— Given records —
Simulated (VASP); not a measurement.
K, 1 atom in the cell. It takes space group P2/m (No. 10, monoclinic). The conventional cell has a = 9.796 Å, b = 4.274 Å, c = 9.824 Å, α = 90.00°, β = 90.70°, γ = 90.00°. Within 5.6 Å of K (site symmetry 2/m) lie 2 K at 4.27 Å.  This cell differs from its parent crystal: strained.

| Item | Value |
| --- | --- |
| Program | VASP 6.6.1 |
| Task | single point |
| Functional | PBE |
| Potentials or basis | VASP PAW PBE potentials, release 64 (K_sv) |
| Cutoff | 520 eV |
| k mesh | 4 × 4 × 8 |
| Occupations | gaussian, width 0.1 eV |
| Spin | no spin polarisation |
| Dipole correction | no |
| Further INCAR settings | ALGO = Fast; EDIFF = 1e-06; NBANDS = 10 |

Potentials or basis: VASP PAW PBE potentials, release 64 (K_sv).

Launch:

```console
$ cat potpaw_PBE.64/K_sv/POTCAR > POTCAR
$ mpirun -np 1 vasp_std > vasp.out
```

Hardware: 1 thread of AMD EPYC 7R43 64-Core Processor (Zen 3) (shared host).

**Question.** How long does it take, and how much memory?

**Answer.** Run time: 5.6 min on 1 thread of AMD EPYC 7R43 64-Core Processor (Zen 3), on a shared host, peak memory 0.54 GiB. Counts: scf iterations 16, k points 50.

— Required action —
Looking at the material above, please copy exactly every line from its first line through the line containing "how much memory?", with both ends included and nothing else.

— Written answer —
Simulated (VASP); not a measurement.
K, 1 atom in the cell. It takes space group P2/m (No. 10, monoclinic). The conventional cell has a = 9.796 Å, b = 4.274 Å, c = 9.824 Å, α = 90.00°, β = 90.70°, γ = 90.00°. Within 5.6 Å of K (site symmetry 2/m) lie 2 K at 4.27 Å.  This cell differs from its parent crystal: strained.

| Item | Value |
| --- | --- |
| Program | VASP 6.6.1 |
| Task | single point |
| Functional | PBE |
| Potentials or basis | VASP PAW PBE potentials, release 64 (K_sv) |
| Cutoff | 520 eV |
| k mesh | 4 × 4 × 8 |
| Occupations | gaussian, width 0.1 eV |
| Spin | no spin polarisation |
| Dipole correction | no |
| Further INCAR settings | ALGO = Fast; EDIFF = 1e-06; NBANDS = 10 |

Potentials or basis: VASP PAW PBE potentials, release 64 (K_sv).

Launch:

```console
$ cat potpaw_PBE.64/K_sv/POTCAR > POTCAR
$ mpirun -np 1 vasp_std > vasp.out
```

Hardware: 1 thread of AMD EPYC 7R43 64-Core Processor (Zen 3) (shared host).

**Question.** How long does it take, and how much memory?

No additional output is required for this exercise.